[Assignment] The complete listing that follows is to be set down again, exactly as it appears.

[Data section]
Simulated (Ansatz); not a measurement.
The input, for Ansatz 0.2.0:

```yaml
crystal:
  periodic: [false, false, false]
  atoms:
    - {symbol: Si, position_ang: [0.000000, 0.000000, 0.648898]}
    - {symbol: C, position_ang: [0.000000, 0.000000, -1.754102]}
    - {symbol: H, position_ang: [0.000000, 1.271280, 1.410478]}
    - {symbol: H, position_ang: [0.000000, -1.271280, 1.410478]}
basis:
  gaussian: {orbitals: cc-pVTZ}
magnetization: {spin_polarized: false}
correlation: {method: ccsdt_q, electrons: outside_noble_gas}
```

[Task output]
Simulated (Ansatz); not a measurement.
The input, for Ansatz 0.2.0:

```yaml
crystal:
  periodic: [false, false, false]
  atoms:
    - {symbol: Si, position_ang: [0.000000, 0.000000, 0.648898]}
    - {symbol: C, position_ang: [0.000000, 0.000000, -1.754102]}
    - {symbol: H, position_ang: [0.000000, 1.271280, 1.410478]}
    - {symbol: H, position_ang: [0.000000, -1.271280, 1.410478]}
basis:
  gaussian: {orbitals: cc-pVTZ}
magnetization: {spin_polarized: false}
correlation: {method: ccsdt_q, electrons: outside_noble_gas}
```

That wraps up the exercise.